• Data under study
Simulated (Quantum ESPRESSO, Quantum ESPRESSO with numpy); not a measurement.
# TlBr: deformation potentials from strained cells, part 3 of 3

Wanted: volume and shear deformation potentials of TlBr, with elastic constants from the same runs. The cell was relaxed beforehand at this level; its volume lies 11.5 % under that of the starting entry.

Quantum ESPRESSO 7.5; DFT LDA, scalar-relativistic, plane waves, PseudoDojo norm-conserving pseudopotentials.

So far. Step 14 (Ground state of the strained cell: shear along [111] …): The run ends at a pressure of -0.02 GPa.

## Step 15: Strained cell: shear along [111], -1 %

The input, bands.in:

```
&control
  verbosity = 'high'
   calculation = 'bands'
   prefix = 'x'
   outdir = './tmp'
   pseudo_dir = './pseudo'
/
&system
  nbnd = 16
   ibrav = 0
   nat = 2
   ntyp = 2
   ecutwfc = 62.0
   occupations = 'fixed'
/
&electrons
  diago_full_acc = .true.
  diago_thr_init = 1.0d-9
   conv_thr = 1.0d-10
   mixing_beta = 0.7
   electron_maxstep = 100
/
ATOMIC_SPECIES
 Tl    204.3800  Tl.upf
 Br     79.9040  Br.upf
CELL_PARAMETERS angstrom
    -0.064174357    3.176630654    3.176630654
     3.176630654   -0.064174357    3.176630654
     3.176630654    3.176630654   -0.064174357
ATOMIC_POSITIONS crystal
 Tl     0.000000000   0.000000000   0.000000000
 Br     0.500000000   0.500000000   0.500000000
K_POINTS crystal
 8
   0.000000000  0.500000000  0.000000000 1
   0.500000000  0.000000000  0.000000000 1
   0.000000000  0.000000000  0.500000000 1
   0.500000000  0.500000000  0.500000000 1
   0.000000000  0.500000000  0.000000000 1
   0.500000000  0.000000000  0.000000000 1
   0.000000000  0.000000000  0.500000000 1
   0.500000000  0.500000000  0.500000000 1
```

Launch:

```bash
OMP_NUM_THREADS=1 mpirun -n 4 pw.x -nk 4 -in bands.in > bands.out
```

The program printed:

• Activity
Reproduce the entries above exactly, but only the lines between the line holding "# TlBr: deformation" and the line holding "Wanted: volume and", inclusive.

• Exercise output
# TlBr: deformation potentials from strained cells, part 3 of 3

Wanted: volume and shear deformation potentials of TlBr, with elastic constants from the same runs. The cell was relaxed beforehand at this level; its volume lies 11.5 % under that of the starting entry.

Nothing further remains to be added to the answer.